--- SUPPLIED INFORMATION Enclosed Below ---
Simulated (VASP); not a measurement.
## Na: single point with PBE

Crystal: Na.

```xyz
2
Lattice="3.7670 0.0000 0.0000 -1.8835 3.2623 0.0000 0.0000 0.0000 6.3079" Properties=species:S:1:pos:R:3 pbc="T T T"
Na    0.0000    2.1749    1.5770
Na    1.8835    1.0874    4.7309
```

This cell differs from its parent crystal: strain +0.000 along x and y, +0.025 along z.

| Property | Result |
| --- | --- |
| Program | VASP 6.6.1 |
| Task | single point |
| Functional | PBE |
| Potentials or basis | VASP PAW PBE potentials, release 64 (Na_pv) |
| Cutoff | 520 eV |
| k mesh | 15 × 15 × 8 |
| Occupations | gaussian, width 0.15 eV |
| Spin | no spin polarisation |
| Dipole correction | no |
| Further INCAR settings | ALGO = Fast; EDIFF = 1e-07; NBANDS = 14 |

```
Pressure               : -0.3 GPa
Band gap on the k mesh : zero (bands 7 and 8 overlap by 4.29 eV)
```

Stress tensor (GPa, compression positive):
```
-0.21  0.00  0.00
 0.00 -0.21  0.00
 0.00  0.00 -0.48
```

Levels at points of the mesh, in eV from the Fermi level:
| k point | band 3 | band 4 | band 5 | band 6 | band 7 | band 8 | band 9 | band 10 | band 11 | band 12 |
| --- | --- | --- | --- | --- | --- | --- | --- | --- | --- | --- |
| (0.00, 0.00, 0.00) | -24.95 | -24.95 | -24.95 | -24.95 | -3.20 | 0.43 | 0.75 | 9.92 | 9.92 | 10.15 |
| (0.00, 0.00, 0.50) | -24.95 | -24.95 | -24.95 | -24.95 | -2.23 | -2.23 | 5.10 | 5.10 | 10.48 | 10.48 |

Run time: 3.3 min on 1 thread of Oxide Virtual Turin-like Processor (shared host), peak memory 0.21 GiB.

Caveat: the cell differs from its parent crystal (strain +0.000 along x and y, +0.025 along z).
--- End of Enclosed SUPPLIED INFORMATION ---

**WORK REQUEST**. With the first line of the material as the start and the line containing "single point |" as the end, repeat that span exactly and add nothing.

**RESPONSE**.
Simulated (VASP); not a measurement.
## Na: single point with PBE

Crystal: Na.

```xyz
2
Lattice="3.7670 0.0000 0.0000 -1.8835 3.2623 0.0000 0.0000 0.0000 6.3079" Properties=species:S:1:pos:R:3 pbc="T T T"
Na    0.0000    2.1749    1.5770
Na    1.8835    1.0874    4.7309
```

This cell differs from its parent crystal: strain +0.000 along x and y, +0.025 along z.

| Property | Result |
| --- | --- |
| Program | VASP 6.6.1 |
| Task | single point |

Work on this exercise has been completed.